> [WORK ITEM] The entries below are to be repeated exactly as they stand.

> [DATA EXTRACT]
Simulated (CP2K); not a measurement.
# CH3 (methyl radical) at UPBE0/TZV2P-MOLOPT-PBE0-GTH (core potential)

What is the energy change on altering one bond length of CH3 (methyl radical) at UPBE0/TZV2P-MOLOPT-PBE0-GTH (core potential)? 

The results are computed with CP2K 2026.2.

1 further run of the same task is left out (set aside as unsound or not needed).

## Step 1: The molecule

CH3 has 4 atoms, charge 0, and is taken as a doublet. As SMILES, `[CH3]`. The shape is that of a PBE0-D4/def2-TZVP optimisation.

> [REPLY]
Simulated (CP2K); not a measurement.
# CH3 (methyl radical) at UPBE0/TZV2P-MOLOPT-PBE0-GTH (core potential)

What is the energy change on altering one bond length of CH3 (methyl radical) at UPBE0/TZV2P-MOLOPT-PBE0-GTH (core potential)? 

The results are computed with CP2K 2026.2.

1 further run of the same task is left out (set aside as unsound or not needed).

## Step 1: The molecule

CH3 has 4 atoms, charge 0, and is taken as a doublet. As SMILES, `[CH3]`. The shape is that of a PBE0-D4/def2-TZVP optimisation.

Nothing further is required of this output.